Provided material:
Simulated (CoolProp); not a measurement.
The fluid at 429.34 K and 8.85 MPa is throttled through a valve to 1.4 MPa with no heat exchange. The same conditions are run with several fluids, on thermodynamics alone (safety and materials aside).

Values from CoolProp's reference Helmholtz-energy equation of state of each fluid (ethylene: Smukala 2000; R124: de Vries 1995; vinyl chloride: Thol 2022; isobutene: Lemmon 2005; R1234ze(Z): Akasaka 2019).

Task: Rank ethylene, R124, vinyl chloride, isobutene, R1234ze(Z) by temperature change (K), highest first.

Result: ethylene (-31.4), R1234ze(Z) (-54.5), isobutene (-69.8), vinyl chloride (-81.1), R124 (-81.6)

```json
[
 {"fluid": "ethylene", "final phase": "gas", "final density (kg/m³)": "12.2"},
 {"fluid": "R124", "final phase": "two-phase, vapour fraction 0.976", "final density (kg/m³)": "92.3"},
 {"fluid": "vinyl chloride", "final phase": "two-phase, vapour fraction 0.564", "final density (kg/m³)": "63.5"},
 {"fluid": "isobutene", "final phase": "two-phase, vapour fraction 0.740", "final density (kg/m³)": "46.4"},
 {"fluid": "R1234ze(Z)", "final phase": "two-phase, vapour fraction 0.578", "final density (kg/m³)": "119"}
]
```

Requirement: Your output is to be the lines of the listing, exact and complete, starting at the first and ending with the line that contains "The fluid at".

Exercise output:
Simulated (CoolProp); not a measurement.
The fluid at 429.34 K and 8.85 MPa is throttled through a valve to 1.4 MPa with no heat exchange. The same conditions are run with several fluids, on thermodynamics alone (safety and materials aside).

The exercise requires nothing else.